# Provided information
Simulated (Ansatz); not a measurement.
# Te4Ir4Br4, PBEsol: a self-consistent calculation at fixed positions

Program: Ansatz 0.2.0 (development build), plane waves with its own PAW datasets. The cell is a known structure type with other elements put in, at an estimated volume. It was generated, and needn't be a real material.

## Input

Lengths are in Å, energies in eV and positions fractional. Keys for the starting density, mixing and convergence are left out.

# Required action
Would you reproduce the full listing shown above, word for word?

# Exercise solution
Simulated (Ansatz); not a measurement.
# Te4Ir4Br4, PBEsol: a self-consistent calculation at fixed positions

Program: Ansatz 0.2.0 (development build), plane waves with its own PAW datasets. The cell is a known structure type with other elements put in, at an estimated volume. It was generated, and needn't be a real material.

## Input

Lengths are in Å, energies in eV and positions fractional. Keys for the starting density, mixing and convergence are left out.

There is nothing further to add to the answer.